#### DATA FOR REVIEW
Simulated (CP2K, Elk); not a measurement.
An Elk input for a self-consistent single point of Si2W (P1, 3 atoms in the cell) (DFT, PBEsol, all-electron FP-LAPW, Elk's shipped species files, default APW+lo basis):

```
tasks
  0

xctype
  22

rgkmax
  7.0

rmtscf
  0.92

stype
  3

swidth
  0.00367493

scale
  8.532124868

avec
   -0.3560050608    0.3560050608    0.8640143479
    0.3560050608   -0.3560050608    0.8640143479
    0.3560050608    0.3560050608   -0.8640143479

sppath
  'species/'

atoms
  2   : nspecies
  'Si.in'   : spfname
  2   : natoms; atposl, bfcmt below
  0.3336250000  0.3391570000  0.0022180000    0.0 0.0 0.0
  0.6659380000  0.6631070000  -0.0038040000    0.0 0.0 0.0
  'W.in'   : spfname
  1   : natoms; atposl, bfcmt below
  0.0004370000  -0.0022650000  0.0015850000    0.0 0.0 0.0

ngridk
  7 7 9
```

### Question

#### WORK ORDER
From the first entry above to the last, repeat everything exactly.

#### WORKED SOLUTION
Simulated (CP2K, Elk); not a measurement.
An Elk input for a self-consistent single point of Si2W (P1, 3 atoms in the cell) (DFT, PBEsol, all-electron FP-LAPW, Elk's shipped species files, default APW+lo basis):

```
tasks
  0

xctype
  22

rgkmax
  7.0

rmtscf
  0.92

stype
  3

swidth
  0.00367493

scale
  8.532124868

avec
   -0.3560050608    0.3560050608    0.8640143479
    0.3560050608   -0.3560050608    0.8640143479
    0.3560050608    0.3560050608   -0.8640143479

sppath
  'species/'

atoms
  2   : nspecies
  'Si.in'   : spfname
  2   : natoms; atposl, bfcmt below
  0.3336250000  0.3391570000  0.0022180000    0.0 0.0 0.0
  0.6659380000  0.6631070000  -0.0038040000    0.0 0.0 0.0
  'W.in'   : spfname
  1   : natoms; atposl, bfcmt below
  0.0004370000  -0.0022650000  0.0015850000    0.0 0.0 0.0

ngridk
  7 7 9
```

### Question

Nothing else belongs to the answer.